* Brief
Write the data out again exactly and in full.

═══ Supplied entries

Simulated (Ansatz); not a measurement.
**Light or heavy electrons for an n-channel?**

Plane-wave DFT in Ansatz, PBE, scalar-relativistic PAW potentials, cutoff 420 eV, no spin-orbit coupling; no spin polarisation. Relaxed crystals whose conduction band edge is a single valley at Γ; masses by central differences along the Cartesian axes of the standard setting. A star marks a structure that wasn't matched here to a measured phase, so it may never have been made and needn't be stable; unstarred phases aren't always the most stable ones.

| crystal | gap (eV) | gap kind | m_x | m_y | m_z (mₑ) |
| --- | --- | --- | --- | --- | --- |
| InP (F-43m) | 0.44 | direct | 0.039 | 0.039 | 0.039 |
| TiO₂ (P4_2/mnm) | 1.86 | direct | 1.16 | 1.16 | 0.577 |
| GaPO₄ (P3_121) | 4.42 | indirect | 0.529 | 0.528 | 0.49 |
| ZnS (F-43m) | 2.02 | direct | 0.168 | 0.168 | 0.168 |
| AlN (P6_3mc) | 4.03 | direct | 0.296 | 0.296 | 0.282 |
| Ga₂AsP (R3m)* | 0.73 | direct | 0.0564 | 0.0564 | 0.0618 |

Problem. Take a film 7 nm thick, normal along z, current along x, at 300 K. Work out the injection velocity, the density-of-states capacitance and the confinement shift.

══════

* Task answer
Simulated (Ansatz); not a measurement.
**Light or heavy electrons for an n-channel?**

Plane-wave DFT in Ansatz, PBE, scalar-relativistic PAW potentials, cutoff 420 eV, no spin-orbit coupling; no spin polarisation. Relaxed crystals whose conduction band edge is a single valley at Γ; masses by central differences along the Cartesian axes of the standard setting. A star marks a structure that wasn't matched here to a measured phase, so it may never have been made and needn't be stable; unstarred phases aren't always the most stable ones.

| crystal | gap (eV) | gap kind | m_x | m_y | m_z (mₑ) |
| --- | --- | --- | --- | --- | --- |
| InP (F-43m) | 0.44 | direct | 0.039 | 0.039 | 0.039 |
| TiO₂ (P4_2/mnm) | 1.86 | direct | 1.16 | 1.16 | 0.577 |
| GaPO₄ (P3_121) | 4.42 | indirect | 0.529 | 0.528 | 0.49 |
| ZnS (F-43m) | 2.02 | direct | 0.168 | 0.168 | 0.168 |
| AlN (P6_3mc) | 4.03 | direct | 0.296 | 0.296 | 0.282 |
| Ga₂AsP (R3m)* | 0.73 | direct | 0.0564 | 0.0564 | 0.0618 |

Problem. Take a film 7 nm thick, normal along z, current along x, at 300 K. Work out the injection velocity, the density-of-states capacitance and the confinement shift.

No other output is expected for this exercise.